Work order: Repeat exactly, please, the opening lines of the data below, through and including the line where "- gaps between" sits.

*****

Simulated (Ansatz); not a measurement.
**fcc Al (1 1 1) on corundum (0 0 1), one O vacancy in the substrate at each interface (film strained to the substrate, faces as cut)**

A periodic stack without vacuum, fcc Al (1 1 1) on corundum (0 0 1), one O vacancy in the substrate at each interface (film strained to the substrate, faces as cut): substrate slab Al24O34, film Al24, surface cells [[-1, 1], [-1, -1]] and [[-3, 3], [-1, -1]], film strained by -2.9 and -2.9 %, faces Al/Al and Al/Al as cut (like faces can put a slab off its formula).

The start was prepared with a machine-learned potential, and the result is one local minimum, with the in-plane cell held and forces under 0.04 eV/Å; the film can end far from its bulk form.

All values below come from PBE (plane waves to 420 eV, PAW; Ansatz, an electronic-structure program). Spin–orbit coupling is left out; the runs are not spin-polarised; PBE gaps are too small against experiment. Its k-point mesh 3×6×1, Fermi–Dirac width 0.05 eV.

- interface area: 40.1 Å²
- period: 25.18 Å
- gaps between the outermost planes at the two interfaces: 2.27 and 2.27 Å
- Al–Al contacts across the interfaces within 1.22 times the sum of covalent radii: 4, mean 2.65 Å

*****

Response area:
Simulated (Ansatz); not a measurement.
**fcc Al (1 1 1) on corundum (0 0 1), one O vacancy in the substrate at each interface (film strained to the substrate, faces as cut)**

A periodic stack without vacuum, fcc Al (1 1 1) on corundum (0 0 1), one O vacancy in the substrate at each interface (film strained to the substrate, faces as cut): substrate slab Al24O34, film Al24, surface cells [[-1, 1], [-1, -1]] and [[-3, 3], [-1, -1]], film strained by -2.9 and -2.9 %, faces Al/Al and Al/Al as cut (like faces can put a slab off its formula).

The start was prepared with a machine-learned potential, and the result is one local minimum, with the in-plane cell held and forces under 0.04 eV/Å; the film can end far from its bulk form.

All values below come from PBE (plane waves to 420 eV, PAW; Ansatz, an electronic-structure program). Spin–orbit coupling is left out; the runs are not spin-polarised; PBE gaps are too small against experiment. Its k-point mesh 3×6×1, Fermi–Dirac width 0.05 eV.

- interface area: 40.1 Å²
- period: 25.18 Å
- gaps between the outermost planes at the two interfaces: 2.27 and 2.27 Å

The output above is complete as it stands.